▶ **REQUIREMENT**:
Copy out, word for word, the lines from the start of the data below through the line containing "casscf total -2151.057513", and no others.

PROVIDED RECORDS section start
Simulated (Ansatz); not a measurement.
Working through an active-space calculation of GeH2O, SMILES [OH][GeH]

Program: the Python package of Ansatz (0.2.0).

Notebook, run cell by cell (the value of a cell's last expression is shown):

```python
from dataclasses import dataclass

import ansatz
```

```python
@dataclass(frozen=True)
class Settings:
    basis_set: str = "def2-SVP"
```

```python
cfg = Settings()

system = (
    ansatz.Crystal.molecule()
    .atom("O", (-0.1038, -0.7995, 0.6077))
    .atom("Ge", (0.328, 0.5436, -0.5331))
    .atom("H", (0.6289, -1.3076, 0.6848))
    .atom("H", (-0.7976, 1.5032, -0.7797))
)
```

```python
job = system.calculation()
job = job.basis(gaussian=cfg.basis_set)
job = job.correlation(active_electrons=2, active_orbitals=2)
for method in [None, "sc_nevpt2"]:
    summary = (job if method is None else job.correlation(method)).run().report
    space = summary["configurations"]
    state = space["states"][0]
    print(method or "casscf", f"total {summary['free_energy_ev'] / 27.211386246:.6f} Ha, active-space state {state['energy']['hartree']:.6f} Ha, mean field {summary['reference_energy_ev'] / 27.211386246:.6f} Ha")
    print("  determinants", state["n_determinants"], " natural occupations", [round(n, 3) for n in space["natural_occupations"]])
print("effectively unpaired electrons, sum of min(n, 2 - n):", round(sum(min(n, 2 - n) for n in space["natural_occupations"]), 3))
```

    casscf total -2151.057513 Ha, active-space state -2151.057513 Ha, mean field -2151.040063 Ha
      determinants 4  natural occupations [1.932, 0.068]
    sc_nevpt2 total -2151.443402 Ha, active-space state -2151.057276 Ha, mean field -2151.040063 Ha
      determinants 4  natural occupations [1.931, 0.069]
PROVIDED RECORDS section end

▶ **EXERCISE RESULT**:
Simulated (Ansatz); not a measurement.
Working through an active-space calculation of GeH2O, SMILES [OH][GeH]

Program: the Python package of Ansatz (0.2.0).

Notebook, run cell by cell (the value of a cell's last expression is shown):

```python
from dataclasses import dataclass

import ansatz
```

```python
@dataclass(frozen=True)
class Settings:
    basis_set: str = "def2-SVP"
```

```python
cfg = Settings()

system = (
    ansatz.Crystal.molecule()
    .atom("O", (-0.1038, -0.7995, 0.6077))
    .atom("Ge", (0.328, 0.5436, -0.5331))
    .atom("H", (0.6289, -1.3076, 0.6848))
    .atom("H", (-0.7976, 1.5032, -0.7797))
)
```

```python
job = system.calculation()
job = job.basis(gaussian=cfg.basis_set)
job = job.correlation(active_electrons=2, active_orbitals=2)
for method in [None, "sc_nevpt2"]:
    summary = (job if method is None else job.correlation(method)).run().report
    space = summary["configurations"]
    state = space["states"][0]
    print(method or "casscf", f"total {summary['free_energy_ev'] / 27.211386246:.6f} Ha, active-space state {state['energy']['hartree']:.6f} Ha, mean field {summary['reference_energy_ev'] / 27.211386246:.6f} Ha")
    print("  determinants", state["n_determinants"], " natural occupations", [round(n, 3) for n in space["natural_occupations"]])
print("effectively unpaired electrons, sum of min(n, 2 - n):", round(sum(min(n, 2 - n) for n in space["natural_occupations"]), 3))
```

    casscf total -2151.057513 Ha, active-space state -2151.057513 Ha, mean field -2151.040063 Ha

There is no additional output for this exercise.